— Dataset excerpts —

════════════════

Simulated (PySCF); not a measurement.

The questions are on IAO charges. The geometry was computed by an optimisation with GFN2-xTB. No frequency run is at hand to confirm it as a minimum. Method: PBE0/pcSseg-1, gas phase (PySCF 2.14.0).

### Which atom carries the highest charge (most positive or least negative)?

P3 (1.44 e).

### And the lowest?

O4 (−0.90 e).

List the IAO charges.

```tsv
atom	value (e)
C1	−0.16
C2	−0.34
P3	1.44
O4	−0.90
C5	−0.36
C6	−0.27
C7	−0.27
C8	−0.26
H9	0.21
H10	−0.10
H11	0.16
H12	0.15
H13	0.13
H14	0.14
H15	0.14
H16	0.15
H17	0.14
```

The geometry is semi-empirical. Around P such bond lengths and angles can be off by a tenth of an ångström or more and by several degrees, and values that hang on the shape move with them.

════════════════

The material shown above is to be retyped in full, without alteration.

— Worked solution —
Simulated (PySCF); not a measurement.

The questions are on IAO charges. The geometry was computed by an optimisation with GFN2-xTB. No frequency run is at hand to confirm it as a minimum. Method: PBE0/pcSseg-1, gas phase (PySCF 2.14.0).

### Which atom carries the highest charge (most positive or least negative)?

P3 (1.44 e).

### And the lowest?

O4 (−0.90 e).

List the IAO charges.

```tsv
atom	value (e)
C1	−0.16
C2	−0.34
P3	1.44
O4	−0.90
C5	−0.36
C6	−0.27
C7	−0.27
C8	−0.26
H9	0.21
H10	−0.10
H11	0.16
H12	0.15
H13	0.13
H14	0.14
H15	0.14
H16	0.15
H17	0.14
```

The geometry is semi-empirical. Around P such bond lengths and angles can be off by a tenth of an ångström or more and by several degrees, and values that hang on the shape move with them.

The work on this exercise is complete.